• Extracted records:
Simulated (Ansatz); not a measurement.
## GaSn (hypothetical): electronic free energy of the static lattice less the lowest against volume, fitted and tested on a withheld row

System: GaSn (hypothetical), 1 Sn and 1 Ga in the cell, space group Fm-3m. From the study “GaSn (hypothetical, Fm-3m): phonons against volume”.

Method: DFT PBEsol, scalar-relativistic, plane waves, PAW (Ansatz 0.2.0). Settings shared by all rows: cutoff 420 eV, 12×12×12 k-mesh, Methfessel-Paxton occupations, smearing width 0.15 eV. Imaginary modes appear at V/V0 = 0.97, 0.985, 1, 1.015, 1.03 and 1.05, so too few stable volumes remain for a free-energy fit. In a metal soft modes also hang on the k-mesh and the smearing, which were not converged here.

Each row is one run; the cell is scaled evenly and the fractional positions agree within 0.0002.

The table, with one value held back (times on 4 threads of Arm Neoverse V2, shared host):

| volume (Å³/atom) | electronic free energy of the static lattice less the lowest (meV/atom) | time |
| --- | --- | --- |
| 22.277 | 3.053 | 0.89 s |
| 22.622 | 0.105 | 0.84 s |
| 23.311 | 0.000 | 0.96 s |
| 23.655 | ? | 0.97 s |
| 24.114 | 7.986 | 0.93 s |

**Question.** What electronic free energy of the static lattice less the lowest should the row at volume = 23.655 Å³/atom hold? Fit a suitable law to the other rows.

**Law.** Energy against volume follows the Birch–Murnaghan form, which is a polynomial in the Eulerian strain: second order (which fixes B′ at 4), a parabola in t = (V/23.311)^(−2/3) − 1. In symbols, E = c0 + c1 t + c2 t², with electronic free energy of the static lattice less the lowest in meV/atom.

• Task item:
Print the records above exactly as they appear.

• Written reply:
Simulated (Ansatz); not a measurement.
## GaSn (hypothetical): electronic free energy of the static lattice less the lowest against volume, fitted and tested on a withheld row

System: GaSn (hypothetical), 1 Sn and 1 Ga in the cell, space group Fm-3m. From the study “GaSn (hypothetical, Fm-3m): phonons against volume”.

Method: DFT PBEsol, scalar-relativistic, plane waves, PAW (Ansatz 0.2.0). Settings shared by all rows: cutoff 420 eV, 12×12×12 k-mesh, Methfessel-Paxton occupations, smearing width 0.15 eV. Imaginary modes appear at V/V0 = 0.97, 0.985, 1, 1.015, 1.03 and 1.05, so too few stable volumes remain for a free-energy fit. In a metal soft modes also hang on the k-mesh and the smearing, which were not converged here.

Each row is one run; the cell is scaled evenly and the fractional positions agree within 0.0002.

The table, with one value held back (times on 4 threads of Arm Neoverse V2, shared host):

| volume (Å³/atom) | electronic free energy of the static lattice less the lowest (meV/atom) | time |
| --- | --- | --- |
| 22.277 | 3.053 | 0.89 s |
| 22.622 | 0.105 | 0.84 s |
| 23.311 | 0.000 | 0.96 s |
| 23.655 | ? | 0.97 s |
| 24.114 | 7.986 | 0.93 s |

**Question.** What electronic free energy of the static lattice less the lowest should the row at volume = 23.655 Å³/atom hold? Fit a suitable law to the other rows.

**Law.** Energy against volume follows the Birch–Murnaghan form, which is a polynomial in the Eulerian strain: second order (which fixes B′ at 4), a parabola in t = (V/23.311)^(−2/3) − 1. In symbols, E = c0 + c1 t + c2 t², with electronic free energy of the static lattice less the lowest in meV/atom.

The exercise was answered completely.